- **Work item**
When you answer, give every record back exactly as written.

* * * * * * * * *

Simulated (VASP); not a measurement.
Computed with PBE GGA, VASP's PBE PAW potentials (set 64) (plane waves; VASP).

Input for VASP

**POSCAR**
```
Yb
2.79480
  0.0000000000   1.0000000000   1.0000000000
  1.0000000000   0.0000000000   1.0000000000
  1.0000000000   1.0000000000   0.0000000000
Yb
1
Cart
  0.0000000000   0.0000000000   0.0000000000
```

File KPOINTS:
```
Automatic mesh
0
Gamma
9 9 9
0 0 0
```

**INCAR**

* * * * * * * * *

- **Answer section**
Simulated (VASP); not a measurement.
Computed with PBE GGA, VASP's PBE PAW potentials (set 64) (plane waves; VASP).

Input for VASP

**POSCAR**
```
Yb
2.79480
  0.0000000000   1.0000000000   1.0000000000
  1.0000000000   0.0000000000   1.0000000000
  1.0000000000   1.0000000000   0.0000000000
Yb
1
Cart
  0.0000000000   0.0000000000   0.0000000000
```

File KPOINTS:
```
Automatic mesh
0
Gamma
9 9 9
0 0 0
```

**INCAR**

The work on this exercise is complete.